*** Opening of Record extracts ***
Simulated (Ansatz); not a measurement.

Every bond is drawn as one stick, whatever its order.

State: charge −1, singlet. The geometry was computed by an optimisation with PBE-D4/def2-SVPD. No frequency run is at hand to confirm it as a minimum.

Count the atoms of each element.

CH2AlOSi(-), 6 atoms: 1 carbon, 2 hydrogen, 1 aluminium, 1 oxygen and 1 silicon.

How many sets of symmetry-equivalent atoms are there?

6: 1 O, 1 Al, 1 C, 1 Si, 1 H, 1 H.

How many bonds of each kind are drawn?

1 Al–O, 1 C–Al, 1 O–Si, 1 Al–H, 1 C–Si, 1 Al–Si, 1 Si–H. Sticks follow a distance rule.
*** Close of Record extracts ***

Reproduce only the lines from the top of the material through the one bearing "How many bonds of each kind are drawn?", each exactly as it stands.

Problem solution
Simulated (Ansatz); not a measurement.

Every bond is drawn as one stick, whatever its order.

State: charge −1, singlet. The geometry was computed by an optimisation with PBE-D4/def2-SVPD. No frequency run is at hand to confirm it as a minimum.

Count the atoms of each element.

CH2AlOSi(-), 6 atoms: 1 carbon, 2 hydrogen, 1 aluminium, 1 oxygen and 1 silicon.

How many sets of symmetry-equivalent atoms are there?

6: 1 O, 1 Al, 1 C, 1 Si, 1 H, 1 H.

How many bonds of each kind are drawn?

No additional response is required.